* Work request *
When you copy the entries, keep every word exactly as it stands.

↓

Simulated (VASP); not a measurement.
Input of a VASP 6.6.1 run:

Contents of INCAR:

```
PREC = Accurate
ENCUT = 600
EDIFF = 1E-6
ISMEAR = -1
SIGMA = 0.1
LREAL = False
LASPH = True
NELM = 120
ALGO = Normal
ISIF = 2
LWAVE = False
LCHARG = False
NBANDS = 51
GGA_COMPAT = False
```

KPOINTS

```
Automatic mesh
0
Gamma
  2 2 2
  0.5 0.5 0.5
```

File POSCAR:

↑

* Written solution *
Simulated (VASP); not a measurement.
Input of a VASP 6.6.1 run:

Contents of INCAR:

```
PREC = Accurate
ENCUT = 600
EDIFF = 1E-6
ISMEAR = -1
SIGMA = 0.1
LREAL = False
LASPH = True
NELM = 120
ALGO = Normal
ISIF = 2
LWAVE = False
LCHARG = False
NBANDS = 51
GGA_COMPAT = False
```

KPOINTS

```
Automatic mesh
0
Gamma
  2 2 2
  0.5 0.5 0.5
```

File POSCAR:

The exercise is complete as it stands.